▸ ACTIVITY: In this exercise, the data must be written out exactly.

*** Begin section ***
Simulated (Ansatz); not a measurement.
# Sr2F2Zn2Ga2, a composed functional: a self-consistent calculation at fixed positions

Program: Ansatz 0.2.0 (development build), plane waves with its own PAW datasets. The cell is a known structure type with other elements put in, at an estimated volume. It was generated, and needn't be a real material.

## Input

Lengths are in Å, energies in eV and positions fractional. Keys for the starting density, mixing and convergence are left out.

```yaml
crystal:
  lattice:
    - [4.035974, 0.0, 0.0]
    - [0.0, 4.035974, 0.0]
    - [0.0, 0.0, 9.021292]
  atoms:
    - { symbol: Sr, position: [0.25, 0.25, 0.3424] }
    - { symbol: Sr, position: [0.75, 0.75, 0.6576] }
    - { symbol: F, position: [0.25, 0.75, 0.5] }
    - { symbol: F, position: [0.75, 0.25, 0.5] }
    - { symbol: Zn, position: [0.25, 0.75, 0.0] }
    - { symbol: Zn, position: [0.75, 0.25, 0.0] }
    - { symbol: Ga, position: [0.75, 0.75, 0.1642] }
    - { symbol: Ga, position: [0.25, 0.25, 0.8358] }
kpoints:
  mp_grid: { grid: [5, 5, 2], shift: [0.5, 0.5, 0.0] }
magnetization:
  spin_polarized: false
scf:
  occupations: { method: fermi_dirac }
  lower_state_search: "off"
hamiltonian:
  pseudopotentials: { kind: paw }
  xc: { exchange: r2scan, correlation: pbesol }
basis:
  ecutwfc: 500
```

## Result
*** End section ***

▸ ANSWER SECTION:
Simulated (Ansatz); not a measurement.
# Sr2F2Zn2Ga2, a composed functional: a self-consistent calculation at fixed positions

Program: Ansatz 0.2.0 (development build), plane waves with its own PAW datasets. The cell is a known structure type with other elements put in, at an estimated volume. It was generated, and needn't be a real material.

## Input

Lengths are in Å, energies in eV and positions fractional. Keys for the starting density, mixing and convergence are left out.

```yaml
crystal:
  lattice:
    - [4.035974, 0.0, 0.0]
    - [0.0, 4.035974, 0.0]
    - [0.0, 0.0, 9.021292]
  atoms:
    - { symbol: Sr, position: [0.25, 0.25, 0.3424] }
    - { symbol: Sr, position: [0.75, 0.75, 0.6576] }
    - { symbol: F, position: [0.25, 0.75, 0.5] }
    - { symbol: F, position: [0.75, 0.25, 0.5] }
    - { symbol: Zn, position: [0.25, 0.75, 0.0] }
    - { symbol: Zn, position: [0.75, 0.25, 0.0] }
    - { symbol: Ga, position: [0.75, 0.75, 0.1642] }
    - { symbol: Ga, position: [0.25, 0.25, 0.8358] }
kpoints:
  mp_grid: { grid: [5, 5, 2], shift: [0.5, 0.5, 0.0] }
magnetization:
  spin_polarized: false
scf:
  occupations: { method: fermi_dirac }
  lower_state_search: "off"
hamiltonian:
  pseudopotentials: { kind: paw }
  xc: { exchange: r2scan, correlation: pbesol }
basis:
  ecutwfc: 500
```

## Result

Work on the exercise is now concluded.